# Entries shown:
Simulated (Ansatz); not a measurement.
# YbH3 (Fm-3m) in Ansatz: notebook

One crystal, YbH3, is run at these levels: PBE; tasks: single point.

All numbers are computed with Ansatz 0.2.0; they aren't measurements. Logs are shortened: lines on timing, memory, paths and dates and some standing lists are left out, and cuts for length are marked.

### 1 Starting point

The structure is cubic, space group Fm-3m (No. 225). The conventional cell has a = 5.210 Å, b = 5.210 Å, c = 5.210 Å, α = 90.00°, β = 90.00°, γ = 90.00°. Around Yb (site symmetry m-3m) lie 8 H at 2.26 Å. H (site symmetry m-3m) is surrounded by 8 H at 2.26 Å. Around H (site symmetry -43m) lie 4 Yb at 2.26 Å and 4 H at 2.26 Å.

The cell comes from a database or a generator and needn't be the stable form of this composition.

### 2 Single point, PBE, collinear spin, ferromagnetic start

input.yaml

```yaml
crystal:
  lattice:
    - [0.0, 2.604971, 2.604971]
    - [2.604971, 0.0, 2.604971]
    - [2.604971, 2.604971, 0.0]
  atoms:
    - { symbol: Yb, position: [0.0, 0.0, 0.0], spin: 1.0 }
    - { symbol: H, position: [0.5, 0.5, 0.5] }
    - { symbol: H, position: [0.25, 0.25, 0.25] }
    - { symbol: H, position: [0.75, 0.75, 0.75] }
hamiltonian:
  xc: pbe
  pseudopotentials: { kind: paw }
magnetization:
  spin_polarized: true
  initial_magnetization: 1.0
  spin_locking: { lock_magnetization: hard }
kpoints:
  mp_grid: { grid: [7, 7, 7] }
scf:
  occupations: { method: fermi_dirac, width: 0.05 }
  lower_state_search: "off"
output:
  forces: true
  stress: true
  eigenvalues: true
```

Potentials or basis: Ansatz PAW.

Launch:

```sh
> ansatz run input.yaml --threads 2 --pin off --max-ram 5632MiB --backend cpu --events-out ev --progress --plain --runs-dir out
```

# Required action:
In the listing above, find the line with "All numbers are" and the line with "### 1 Starting point"; output exactly those lines and all lines between them.

# Exercise response:
All numbers are computed with Ansatz 0.2.0; they aren't measurements. Logs are shortened: lines on timing, memory, paths and dates and some standing lists are left out, and cuts for length are marked.

### 1 Starting point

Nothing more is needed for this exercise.